Assigned task: Please copy the data shown below, word for word.

+++ Information

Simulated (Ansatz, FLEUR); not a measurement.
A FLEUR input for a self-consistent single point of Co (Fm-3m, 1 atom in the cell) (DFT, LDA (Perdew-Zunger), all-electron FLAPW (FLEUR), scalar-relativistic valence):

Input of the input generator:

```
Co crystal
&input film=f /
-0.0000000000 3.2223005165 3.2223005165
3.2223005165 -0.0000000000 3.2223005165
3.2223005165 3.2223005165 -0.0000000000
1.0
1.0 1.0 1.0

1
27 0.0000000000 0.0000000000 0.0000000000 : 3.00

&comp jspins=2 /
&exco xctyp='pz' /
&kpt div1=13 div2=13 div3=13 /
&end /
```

++++++

Written solution:
Simulated (Ansatz, FLEUR); not a measurement.
A FLEUR input for a self-consistent single point of Co (Fm-3m, 1 atom in the cell) (DFT, LDA (Perdew-Zunger), all-electron FLAPW (FLEUR), scalar-relativistic valence):

Input of the input generator:

```
Co crystal
&input film=f /
-0.0000000000 3.2223005165 3.2223005165
3.2223005165 -0.0000000000 3.2223005165
3.2223005165 3.2223005165 -0.0000000000
1.0
1.0 1.0 1.0

1
27 0.0000000000 0.0000000000 0.0000000000 : 3.00

&comp jspins=2 /
&exco xctyp='pz' /
&kpt div1=13 div2=13 div3=13 /
&end /
```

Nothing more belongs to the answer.